<<<<
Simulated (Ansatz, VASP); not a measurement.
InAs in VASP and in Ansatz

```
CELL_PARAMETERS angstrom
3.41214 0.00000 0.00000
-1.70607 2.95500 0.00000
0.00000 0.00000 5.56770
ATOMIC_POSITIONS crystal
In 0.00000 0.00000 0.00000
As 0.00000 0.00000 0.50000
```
>>>>

• **Work request**:
Return each line above precisely as written.

• **Your response**:
Simulated (Ansatz, VASP); not a measurement.
InAs in VASP and in Ansatz

```
CELL_PARAMETERS angstrom
3.41214 0.00000 0.00000
-1.70607 2.95500 0.00000
0.00000 0.00000 5.56770
ATOMIC_POSITIONS crystal
In 0.00000 0.00000 0.00000
As 0.00000 0.00000 0.50000
```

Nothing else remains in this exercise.